## DATASET EXTRACT
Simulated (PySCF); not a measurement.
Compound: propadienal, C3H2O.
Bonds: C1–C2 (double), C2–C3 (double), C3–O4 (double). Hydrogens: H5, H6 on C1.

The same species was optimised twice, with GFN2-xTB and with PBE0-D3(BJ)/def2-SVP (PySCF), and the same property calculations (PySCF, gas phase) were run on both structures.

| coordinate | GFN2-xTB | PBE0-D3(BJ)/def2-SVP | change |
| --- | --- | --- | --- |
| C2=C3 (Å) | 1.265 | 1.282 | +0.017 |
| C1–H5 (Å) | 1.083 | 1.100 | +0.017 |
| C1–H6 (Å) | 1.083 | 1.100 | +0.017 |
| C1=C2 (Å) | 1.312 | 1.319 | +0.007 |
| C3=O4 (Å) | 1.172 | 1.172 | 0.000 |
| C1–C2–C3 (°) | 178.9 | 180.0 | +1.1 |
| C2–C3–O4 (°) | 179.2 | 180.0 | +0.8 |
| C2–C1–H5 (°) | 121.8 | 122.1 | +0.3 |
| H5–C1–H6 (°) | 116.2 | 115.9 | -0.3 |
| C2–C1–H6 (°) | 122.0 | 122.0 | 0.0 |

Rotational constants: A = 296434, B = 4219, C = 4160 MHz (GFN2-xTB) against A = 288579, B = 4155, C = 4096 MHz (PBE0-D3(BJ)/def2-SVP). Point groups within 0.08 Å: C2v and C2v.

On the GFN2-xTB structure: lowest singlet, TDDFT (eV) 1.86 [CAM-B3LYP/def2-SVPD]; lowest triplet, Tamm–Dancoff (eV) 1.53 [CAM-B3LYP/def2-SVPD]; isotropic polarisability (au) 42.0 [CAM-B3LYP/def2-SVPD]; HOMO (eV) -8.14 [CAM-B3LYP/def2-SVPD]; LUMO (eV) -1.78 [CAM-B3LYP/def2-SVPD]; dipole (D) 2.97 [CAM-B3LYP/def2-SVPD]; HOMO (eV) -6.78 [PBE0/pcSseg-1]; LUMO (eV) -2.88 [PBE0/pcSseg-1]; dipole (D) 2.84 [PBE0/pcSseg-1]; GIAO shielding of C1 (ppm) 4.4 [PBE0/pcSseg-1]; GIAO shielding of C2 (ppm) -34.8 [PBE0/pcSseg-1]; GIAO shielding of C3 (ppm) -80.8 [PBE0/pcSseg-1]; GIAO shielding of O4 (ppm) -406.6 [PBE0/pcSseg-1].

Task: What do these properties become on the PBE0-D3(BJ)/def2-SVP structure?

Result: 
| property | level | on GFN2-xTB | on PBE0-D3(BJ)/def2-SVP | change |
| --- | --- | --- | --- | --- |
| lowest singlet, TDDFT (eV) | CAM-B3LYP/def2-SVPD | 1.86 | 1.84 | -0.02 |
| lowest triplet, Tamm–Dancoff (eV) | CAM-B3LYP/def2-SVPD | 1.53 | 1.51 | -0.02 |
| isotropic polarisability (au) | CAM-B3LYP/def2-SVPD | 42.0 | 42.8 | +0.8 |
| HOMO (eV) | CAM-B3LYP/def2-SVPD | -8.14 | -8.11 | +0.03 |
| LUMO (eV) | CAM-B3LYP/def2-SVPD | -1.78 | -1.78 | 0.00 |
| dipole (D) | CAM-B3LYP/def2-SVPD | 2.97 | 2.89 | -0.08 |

## WORK INSTRUCTION
Repeat the entries above exactly, from the first line through the line containing "Rotational constants: A".

## YOUR SOLUTION
Simulated (PySCF); not a measurement.
Compound: propadienal, C3H2O.
Bonds: C1–C2 (double), C2–C3 (double), C3–O4 (double). Hydrogens: H5, H6 on C1.

The same species was optimised twice, with GFN2-xTB and with PBE0-D3(BJ)/def2-SVP (PySCF), and the same property calculations (PySCF, gas phase) were run on both structures.

| coordinate | GFN2-xTB | PBE0-D3(BJ)/def2-SVP | change |
| --- | --- | --- | --- |
| C2=C3 (Å) | 1.265 | 1.282 | +0.017 |
| C1–H5 (Å) | 1.083 | 1.100 | +0.017 |
| C1–H6 (Å) | 1.083 | 1.100 | +0.017 |
| C1=C2 (Å) | 1.312 | 1.319 | +0.007 |
| C3=O4 (Å) | 1.172 | 1.172 | 0.000 |
| C1–C2–C3 (°) | 178.9 | 180.0 | +1.1 |
| C2–C3–O4 (°) | 179.2 | 180.0 | +0.8 |
| C2–C1–H5 (°) | 121.8 | 122.1 | +0.3 |
| H5–C1–H6 (°) | 116.2 | 115.9 | -0.3 |
| C2–C1–H6 (°) | 122.0 | 122.0 | 0.0 |

Rotational constants: A = 296434, B = 4219, C = 4160 MHz (GFN2-xTB) against A = 288579, B = 4155, C = 4096 MHz (PBE0-D3(BJ)/def2-SVP). Point groups within 0.08 Å: C2v and C2v.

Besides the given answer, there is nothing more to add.